Work task: The answer is a stretch of the material below, returned exactly: the line containing "Report form: the", the line containing "Harmonic phonons are", and all lines between.

Listed entries:
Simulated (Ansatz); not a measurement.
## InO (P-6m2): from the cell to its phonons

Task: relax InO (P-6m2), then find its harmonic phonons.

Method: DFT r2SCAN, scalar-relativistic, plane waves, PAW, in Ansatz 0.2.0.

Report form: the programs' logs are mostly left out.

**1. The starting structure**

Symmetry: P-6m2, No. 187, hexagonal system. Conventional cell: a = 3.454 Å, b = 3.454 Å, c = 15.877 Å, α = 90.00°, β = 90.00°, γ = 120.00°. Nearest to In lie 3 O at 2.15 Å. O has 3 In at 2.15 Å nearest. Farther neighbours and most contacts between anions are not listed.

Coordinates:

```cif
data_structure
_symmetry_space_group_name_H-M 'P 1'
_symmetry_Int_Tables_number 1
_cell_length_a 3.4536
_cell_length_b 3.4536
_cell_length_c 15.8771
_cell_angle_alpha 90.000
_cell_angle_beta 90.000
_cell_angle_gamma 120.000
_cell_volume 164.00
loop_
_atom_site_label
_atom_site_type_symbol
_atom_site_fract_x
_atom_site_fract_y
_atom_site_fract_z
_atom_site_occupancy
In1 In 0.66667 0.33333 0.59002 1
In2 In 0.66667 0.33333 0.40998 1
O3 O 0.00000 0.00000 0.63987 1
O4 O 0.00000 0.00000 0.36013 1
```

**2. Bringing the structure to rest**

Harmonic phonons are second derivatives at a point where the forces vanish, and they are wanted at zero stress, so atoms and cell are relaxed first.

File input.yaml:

Written response:
Report form: the programs' logs are mostly left out.

**1. The starting structure**

Symmetry: P-6m2, No. 187, hexagonal system. Conventional cell: a = 3.454 Å, b = 3.454 Å, c = 15.877 Å, α = 90.00°, β = 90.00°, γ = 120.00°. Nearest to In lie 3 O at 2.15 Å. O has 3 In at 2.15 Å nearest. Farther neighbours and most contacts between anions are not listed.

Coordinates:

```cif
data_structure
_symmetry_space_group_name_H-M 'P 1'
_symmetry_Int_Tables_number 1
_cell_length_a 3.4536
_cell_length_b 3.4536
_cell_length_c 15.8771
_cell_angle_alpha 90.000
_cell_angle_beta 90.000
_cell_angle_gamma 120.000
_cell_volume 164.00
loop_
_atom_site_label
_atom_site_type_symbol
_atom_site_fract_x
_atom_site_fract_y
_atom_site_fract_z
_atom_site_occupancy
In1 In 0.66667 0.33333 0.59002 1
In2 In 0.66667 0.33333 0.40998 1
O3 O 0.00000 0.00000 0.63987 1
O4 O 0.00000 0.00000 0.36013 1
```

**2. Bringing the structure to rest**

Harmonic phonons are second derivatives at a point where the forces vanish, and they are wanted at zero stress, so atoms and cell are relaxed first.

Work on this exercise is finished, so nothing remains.